__Data supplied__
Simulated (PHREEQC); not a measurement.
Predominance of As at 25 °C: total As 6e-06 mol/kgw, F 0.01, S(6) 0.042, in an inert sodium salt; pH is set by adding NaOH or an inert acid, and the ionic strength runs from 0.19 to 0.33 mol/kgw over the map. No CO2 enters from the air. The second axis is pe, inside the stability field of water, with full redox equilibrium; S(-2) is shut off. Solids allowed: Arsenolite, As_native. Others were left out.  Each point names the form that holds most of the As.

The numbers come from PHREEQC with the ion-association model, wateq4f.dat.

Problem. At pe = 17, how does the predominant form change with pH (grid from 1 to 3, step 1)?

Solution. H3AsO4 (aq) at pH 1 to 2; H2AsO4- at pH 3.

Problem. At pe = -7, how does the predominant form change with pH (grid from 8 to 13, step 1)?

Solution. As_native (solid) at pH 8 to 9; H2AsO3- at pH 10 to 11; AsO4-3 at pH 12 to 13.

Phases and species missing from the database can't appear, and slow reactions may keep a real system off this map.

__Work order__
The lines of the data, from the first through the one containing "Solution. As_native (solid)", are to be transcribed exactly.

__Task response__
Simulated (PHREEQC); not a measurement.
Predominance of As at 25 °C: total As 6e-06 mol/kgw, F 0.01, S(6) 0.042, in an inert sodium salt; pH is set by adding NaOH or an inert acid, and the ionic strength runs from 0.19 to 0.33 mol/kgw over the map. No CO2 enters from the air. The second axis is pe, inside the stability field of water, with full redox equilibrium; S(-2) is shut off. Solids allowed: Arsenolite, As_native. Others were left out.  Each point names the form that holds most of the As.

The numbers come from PHREEQC with the ion-association model, wateq4f.dat.

Problem. At pe = 17, how does the predominant form change with pH (grid from 1 to 3, step 1)?

Solution. H3AsO4 (aq) at pH 1 to 2; H2AsO4- at pH 3.

Problem. At pe = -7, how does the predominant form change with pH (grid from 8 to 13, step 1)?

Solution. As_native (solid) at pH 8 to 9; H2AsO3- at pH 10 to 11; AsO4-3 at pH 12 to 13.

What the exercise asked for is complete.